=== Dataset records ===

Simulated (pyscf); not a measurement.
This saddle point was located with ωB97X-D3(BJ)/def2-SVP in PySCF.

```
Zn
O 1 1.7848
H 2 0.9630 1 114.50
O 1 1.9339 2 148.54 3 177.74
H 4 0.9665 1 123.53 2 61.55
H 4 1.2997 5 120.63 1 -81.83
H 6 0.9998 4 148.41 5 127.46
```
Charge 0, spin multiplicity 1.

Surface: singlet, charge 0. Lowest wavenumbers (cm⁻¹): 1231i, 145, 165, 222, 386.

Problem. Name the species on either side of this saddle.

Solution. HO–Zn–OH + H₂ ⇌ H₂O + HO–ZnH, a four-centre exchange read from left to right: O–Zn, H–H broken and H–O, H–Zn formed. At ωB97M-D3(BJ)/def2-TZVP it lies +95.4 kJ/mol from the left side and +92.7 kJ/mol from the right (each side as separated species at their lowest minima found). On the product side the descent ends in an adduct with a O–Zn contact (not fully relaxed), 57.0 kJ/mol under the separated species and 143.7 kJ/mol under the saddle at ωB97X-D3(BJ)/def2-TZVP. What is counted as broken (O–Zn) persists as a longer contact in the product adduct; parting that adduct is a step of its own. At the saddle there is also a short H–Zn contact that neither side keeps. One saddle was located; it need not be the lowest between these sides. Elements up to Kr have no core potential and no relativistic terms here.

===

Print, please, the lines from the first line of the material through the line that contains "Charge 0, spin multiplicity 1.", exactly as written and with nothing added.

Your solution:
Simulated (pyscf); not a measurement.
This saddle point was located with ωB97X-D3(BJ)/def2-SVP in PySCF.

```
Zn
O 1 1.7848
H 2 0.9630 1 114.50
O 1 1.9339 2 148.54 3 177.74
H 4 0.9665 1 123.53 2 61.55
H 4 1.2997 5 120.63 1 -81.83
H 6 0.9998 4 148.41 5 127.46
```
Charge 0, spin multiplicity 1.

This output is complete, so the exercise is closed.